+ + +

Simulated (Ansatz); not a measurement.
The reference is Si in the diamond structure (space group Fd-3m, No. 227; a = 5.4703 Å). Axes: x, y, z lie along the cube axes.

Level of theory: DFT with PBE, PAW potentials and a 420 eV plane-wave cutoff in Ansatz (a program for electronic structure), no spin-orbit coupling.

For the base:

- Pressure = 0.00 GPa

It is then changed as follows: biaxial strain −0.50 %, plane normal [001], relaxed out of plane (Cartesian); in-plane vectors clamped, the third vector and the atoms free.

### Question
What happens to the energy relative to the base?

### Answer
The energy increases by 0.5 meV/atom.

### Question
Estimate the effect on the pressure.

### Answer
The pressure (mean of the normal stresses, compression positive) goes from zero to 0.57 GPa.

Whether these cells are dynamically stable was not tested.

+ + +

WORK ITEM:
Please give an exact copy of the entries above, from the line with "Estimate the effect on the pressure." down to the line with "The pressure (mean", inclusive, and nothing else.

WRITTEN SOLUTION:
Estimate the effect on the pressure.

### Answer
The pressure (mean of the normal stresses, compression positive) goes from zero to 0.57 GPa.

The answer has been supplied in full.